Work request: Your job with the data below is to output exactly the lines from the one holding "OSZICAR of a" down to the one holding "Question: Can the", both included, and no others.

------ Extracted information ------

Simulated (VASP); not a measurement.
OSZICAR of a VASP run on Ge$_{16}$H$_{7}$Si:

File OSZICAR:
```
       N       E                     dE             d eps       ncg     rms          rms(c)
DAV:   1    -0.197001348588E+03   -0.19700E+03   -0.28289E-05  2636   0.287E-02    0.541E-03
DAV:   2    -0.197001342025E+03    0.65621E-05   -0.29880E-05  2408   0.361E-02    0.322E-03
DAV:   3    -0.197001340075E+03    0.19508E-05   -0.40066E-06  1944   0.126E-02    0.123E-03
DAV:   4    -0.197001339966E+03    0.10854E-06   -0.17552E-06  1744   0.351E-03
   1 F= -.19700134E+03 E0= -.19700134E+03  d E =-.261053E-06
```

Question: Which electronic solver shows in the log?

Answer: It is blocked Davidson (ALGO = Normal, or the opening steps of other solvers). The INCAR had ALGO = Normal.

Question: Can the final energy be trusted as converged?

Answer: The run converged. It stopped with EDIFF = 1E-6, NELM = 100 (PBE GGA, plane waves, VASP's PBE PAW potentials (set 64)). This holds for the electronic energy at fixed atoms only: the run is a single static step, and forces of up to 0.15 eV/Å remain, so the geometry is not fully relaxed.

------

Your response:
OSZICAR of a VASP run on Ge$_{16}$H$_{7}$Si:

File OSZICAR:
```
       N       E                     dE             d eps       ncg     rms          rms(c)
DAV:   1    -0.197001348588E+03   -0.19700E+03   -0.28289E-05  2636   0.287E-02    0.541E-03
DAV:   2    -0.197001342025E+03    0.65621E-05   -0.29880E-05  2408   0.361E-02    0.322E-03
DAV:   3    -0.197001340075E+03    0.19508E-05   -0.40066E-06  1944   0.126E-02    0.123E-03
DAV:   4    -0.197001339966E+03    0.10854E-06   -0.17552E-06  1744   0.351E-03
   1 F= -.19700134E+03 E0= -.19700134E+03  d E =-.261053E-06
```

Question: Which electronic solver shows in the log?

Answer: It is blocked Davidson (ALGO = Normal, or the opening steps of other solvers). The INCAR had ALGO = Normal.

Question: Can the final energy be trusted as converged?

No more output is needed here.